----------

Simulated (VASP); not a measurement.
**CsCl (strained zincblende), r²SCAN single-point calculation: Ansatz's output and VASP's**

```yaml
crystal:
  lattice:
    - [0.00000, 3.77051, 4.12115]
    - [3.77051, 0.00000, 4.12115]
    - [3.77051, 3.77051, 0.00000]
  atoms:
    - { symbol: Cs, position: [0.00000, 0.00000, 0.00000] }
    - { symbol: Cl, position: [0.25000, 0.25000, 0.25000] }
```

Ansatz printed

----------

Work item: Transcribe the records above exactly as they appear.

Response box:
Simulated (VASP); not a measurement.
**CsCl (strained zincblende), r²SCAN single-point calculation: Ansatz's output and VASP's**

```yaml
crystal:
  lattice:
    - [0.00000, 3.77051, 4.12115]
    - [3.77051, 0.00000, 4.12115]
    - [3.77051, 3.77051, 0.00000]
  atoms:
    - { symbol: Cs, position: [0.00000, 0.00000, 0.00000] }
    - { symbol: Cl, position: [0.25000, 0.25000, 0.25000] }
```

Ansatz printed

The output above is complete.